* **Activity**: Transcribe all of the data exactly, leaving nothing out.

* **Data listing**:
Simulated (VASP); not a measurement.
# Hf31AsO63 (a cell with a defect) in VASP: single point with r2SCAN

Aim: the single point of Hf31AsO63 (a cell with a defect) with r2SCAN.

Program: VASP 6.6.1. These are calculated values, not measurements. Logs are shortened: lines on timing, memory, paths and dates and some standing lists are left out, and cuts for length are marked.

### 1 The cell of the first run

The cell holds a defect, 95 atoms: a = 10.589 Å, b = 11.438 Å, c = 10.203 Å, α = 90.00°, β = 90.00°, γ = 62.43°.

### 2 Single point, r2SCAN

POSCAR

* **Answer box**:
Simulated (VASP); not a measurement.
# Hf31AsO63 (a cell with a defect) in VASP: single point with r2SCAN

Aim: the single point of Hf31AsO63 (a cell with a defect) with r2SCAN.

Program: VASP 6.6.1. These are calculated values, not measurements. Logs are shortened: lines on timing, memory, paths and dates and some standing lists are left out, and cuts for length are marked.

### 1 The cell of the first run

The cell holds a defect, 95 atoms: a = 10.589 Å, b = 11.438 Å, c = 10.203 Å, α = 90.00°, β = 90.00°, γ = 62.43°.

### 2 Single point, r2SCAN

POSCAR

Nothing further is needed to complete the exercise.